Brief
Return the listing below character for character.

----------

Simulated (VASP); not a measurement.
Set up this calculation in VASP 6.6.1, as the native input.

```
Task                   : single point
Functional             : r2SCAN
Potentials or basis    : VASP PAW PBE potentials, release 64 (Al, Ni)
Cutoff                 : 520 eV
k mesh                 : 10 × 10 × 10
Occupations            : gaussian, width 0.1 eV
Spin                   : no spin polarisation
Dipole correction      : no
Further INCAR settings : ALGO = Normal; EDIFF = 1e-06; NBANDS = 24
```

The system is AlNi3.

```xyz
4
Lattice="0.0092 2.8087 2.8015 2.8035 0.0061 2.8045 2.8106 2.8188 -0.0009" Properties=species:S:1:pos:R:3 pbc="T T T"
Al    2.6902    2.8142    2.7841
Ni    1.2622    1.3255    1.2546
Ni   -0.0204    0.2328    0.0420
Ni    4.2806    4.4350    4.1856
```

----------

Exercise response
Simulated (VASP); not a measurement.
Set up this calculation in VASP 6.6.1, as the native input.

```
Task                   : single point
Functional             : r2SCAN
Potentials or basis    : VASP PAW PBE potentials, release 64 (Al, Ni)
Cutoff                 : 520 eV
k mesh                 : 10 × 10 × 10
Occupations            : gaussian, width 0.1 eV
Spin                   : no spin polarisation
Dipole correction      : no
Further INCAR settings : ALGO = Normal; EDIFF = 1e-06; NBANDS = 24
```

The system is AlNi3.

```xyz
4
Lattice="0.0092 2.8087 2.8015 2.8035 0.0061 2.8045 2.8106 2.8188 -0.0009" Properties=species:S:1:pos:R:3 pbc="T T T"
Al    2.6902    2.8142    2.7841
Ni    1.2622    1.3255    1.2546
Ni   -0.0204    0.2328    0.0420
Ni    4.2806    4.4350    4.1856
```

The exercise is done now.